-.-.-

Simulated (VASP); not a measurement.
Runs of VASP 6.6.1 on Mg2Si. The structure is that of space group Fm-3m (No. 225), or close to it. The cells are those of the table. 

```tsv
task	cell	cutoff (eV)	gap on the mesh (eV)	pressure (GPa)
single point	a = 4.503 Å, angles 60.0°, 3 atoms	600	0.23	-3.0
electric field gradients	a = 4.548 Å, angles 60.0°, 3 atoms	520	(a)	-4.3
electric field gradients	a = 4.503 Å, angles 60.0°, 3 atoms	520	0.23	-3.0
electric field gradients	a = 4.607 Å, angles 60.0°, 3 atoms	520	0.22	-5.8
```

-.-.-

[Work item]
Please give the listing above once more, word for word.

[Response]
Simulated (VASP); not a measurement.
Runs of VASP 6.6.1 on Mg2Si. The structure is that of space group Fm-3m (No. 225), or close to it. The cells are those of the table. 

```tsv
task	cell	cutoff (eV)	gap on the mesh (eV)	pressure (GPa)
single point	a = 4.503 Å, angles 60.0°, 3 atoms	600	0.23	-3.0
electric field gradients	a = 4.548 Å, angles 60.0°, 3 atoms	520	(a)	-4.3
electric field gradients	a = 4.503 Å, angles 60.0°, 3 atoms	520	0.23	-3.0
electric field gradients	a = 4.607 Å, angles 60.0°, 3 atoms	520	0.22	-5.8
```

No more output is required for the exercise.